* _Brief_:
Transcribe the listing below only from the line with "ABINIT 10.8.3; LDA" up to and including the line with "Numbers of over".

* _Supplied entries_:
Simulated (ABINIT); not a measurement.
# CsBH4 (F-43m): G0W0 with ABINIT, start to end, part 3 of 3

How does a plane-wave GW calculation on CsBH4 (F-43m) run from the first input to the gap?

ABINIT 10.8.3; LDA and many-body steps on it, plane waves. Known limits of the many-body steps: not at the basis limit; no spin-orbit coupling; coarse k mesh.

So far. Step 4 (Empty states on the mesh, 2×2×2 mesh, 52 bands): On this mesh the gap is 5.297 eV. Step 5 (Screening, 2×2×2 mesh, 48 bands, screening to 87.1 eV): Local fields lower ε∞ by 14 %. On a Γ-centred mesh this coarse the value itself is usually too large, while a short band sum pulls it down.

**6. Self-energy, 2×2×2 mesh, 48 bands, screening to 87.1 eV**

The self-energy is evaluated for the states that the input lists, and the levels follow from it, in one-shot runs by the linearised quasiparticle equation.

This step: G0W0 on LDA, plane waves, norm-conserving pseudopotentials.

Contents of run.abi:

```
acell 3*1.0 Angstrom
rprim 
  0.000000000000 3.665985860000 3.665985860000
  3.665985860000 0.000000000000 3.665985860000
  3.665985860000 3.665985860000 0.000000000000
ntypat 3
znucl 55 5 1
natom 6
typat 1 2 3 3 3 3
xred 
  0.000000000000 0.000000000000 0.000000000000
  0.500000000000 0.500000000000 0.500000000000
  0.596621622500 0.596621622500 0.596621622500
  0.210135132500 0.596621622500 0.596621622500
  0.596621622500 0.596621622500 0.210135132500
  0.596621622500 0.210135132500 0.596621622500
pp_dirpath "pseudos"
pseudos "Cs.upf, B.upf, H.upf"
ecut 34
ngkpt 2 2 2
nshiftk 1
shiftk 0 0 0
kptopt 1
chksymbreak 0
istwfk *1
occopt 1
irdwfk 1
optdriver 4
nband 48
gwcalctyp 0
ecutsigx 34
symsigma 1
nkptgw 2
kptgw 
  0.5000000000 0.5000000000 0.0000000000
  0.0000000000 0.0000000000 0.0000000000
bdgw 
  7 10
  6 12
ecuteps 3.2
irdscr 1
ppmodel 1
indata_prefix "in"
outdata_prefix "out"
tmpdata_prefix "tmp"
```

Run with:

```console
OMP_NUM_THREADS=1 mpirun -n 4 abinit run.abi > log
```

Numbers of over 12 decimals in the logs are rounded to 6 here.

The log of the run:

* _Answer space_:
ABINIT 10.8.3; LDA and many-body steps on it, plane waves. Known limits of the many-body steps: not at the basis limit; no spin-orbit coupling; coarse k mesh.

So far. Step 4 (Empty states on the mesh, 2×2×2 mesh, 52 bands): On this mesh the gap is 5.297 eV. Step 5 (Screening, 2×2×2 mesh, 48 bands, screening to 87.1 eV): Local fields lower ε∞ by 14 %. On a Γ-centred mesh this coarse the value itself is usually too large, while a short band sum pulls it down.

**6. Self-energy, 2×2×2 mesh, 48 bands, screening to 87.1 eV**

The self-energy is evaluated for the states that the input lists, and the levels follow from it, in one-shot runs by the linearised quasiparticle equation.

This step: G0W0 on LDA, plane waves, norm-conserving pseudopotentials.

Contents of run.abi:

```
acell 3*1.0 Angstrom
rprim 
  0.000000000000 3.665985860000 3.665985860000
  3.665985860000 0.000000000000 3.665985860000
  3.665985860000 3.665985860000 0.000000000000
ntypat 3
znucl 55 5 1
natom 6
typat 1 2 3 3 3 3
xred 
  0.000000000000 0.000000000000 0.000000000000
  0.500000000000 0.500000000000 0.500000000000
  0.596621622500 0.596621622500 0.596621622500
  0.210135132500 0.596621622500 0.596621622500
  0.596621622500 0.596621622500 0.210135132500
  0.596621622500 0.210135132500 0.596621622500
pp_dirpath "pseudos"
pseudos "Cs.upf, B.upf, H.upf"
ecut 34
ngkpt 2 2 2
nshiftk 1
shiftk 0 0 0
kptopt 1
chksymbreak 0
istwfk *1
occopt 1
irdwfk 1
optdriver 4
nband 48
gwcalctyp 0
ecutsigx 34
symsigma 1
nkptgw 2
kptgw 
  0.5000000000 0.5000000000 0.0000000000
  0.0000000000 0.0000000000 0.0000000000
bdgw 
  7 10
  6 12
ecuteps 3.2
irdscr 1
ppmodel 1
indata_prefix "in"
outdata_prefix "out"
tmpdata_prefix "tmp"
```

Run with:

```console
OMP_NUM_THREADS=1 mpirun -n 4 abinit run.abi > log
```

Numbers of over 12 decimals in the logs are rounded to 6 here.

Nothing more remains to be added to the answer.